> ASSIGNMENT:
Provide an exact copy of the lines from the beginning of the records through the line that includes "Starting order: parallel", and of no others.

> RECORDS SUPPLIED:
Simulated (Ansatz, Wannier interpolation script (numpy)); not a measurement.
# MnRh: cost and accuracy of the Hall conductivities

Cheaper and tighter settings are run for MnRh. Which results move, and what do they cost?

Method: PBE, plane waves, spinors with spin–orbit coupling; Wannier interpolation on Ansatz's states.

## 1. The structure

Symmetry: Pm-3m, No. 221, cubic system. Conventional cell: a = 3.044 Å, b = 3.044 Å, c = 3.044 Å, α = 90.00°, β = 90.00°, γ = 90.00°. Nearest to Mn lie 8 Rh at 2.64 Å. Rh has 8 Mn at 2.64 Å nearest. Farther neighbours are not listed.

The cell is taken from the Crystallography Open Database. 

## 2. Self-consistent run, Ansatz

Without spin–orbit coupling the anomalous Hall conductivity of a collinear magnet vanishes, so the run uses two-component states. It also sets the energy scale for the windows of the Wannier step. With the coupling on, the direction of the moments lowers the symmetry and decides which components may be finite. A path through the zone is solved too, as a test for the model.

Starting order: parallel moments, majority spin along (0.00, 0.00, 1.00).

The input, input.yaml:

> ANSWER SPACE:
Simulated (Ansatz, Wannier interpolation script (numpy)); not a measurement.
# MnRh: cost and accuracy of the Hall conductivities

Cheaper and tighter settings are run for MnRh. Which results move, and what do they cost?

Method: PBE, plane waves, spinors with spin–orbit coupling; Wannier interpolation on Ansatz's states.

## 1. The structure

Symmetry: Pm-3m, No. 221, cubic system. Conventional cell: a = 3.044 Å, b = 3.044 Å, c = 3.044 Å, α = 90.00°, β = 90.00°, γ = 90.00°. Nearest to Mn lie 8 Rh at 2.64 Å. Rh has 8 Mn at 2.64 Å nearest. Farther neighbours are not listed.

The cell is taken from the Crystallography Open Database. 

## 2. Self-consistent run, Ansatz

Without spin–orbit coupling the anomalous Hall conductivity of a collinear magnet vanishes, so the run uses two-component states. It also sets the energy scale for the windows of the Wannier step. With the coupling on, the direction of the moments lowers the symmetry and decides which components may be finite. A path through the zone is solved too, as a test for the model.

Starting order: parallel moments, majority spin along (0.00, 0.00, 1.00).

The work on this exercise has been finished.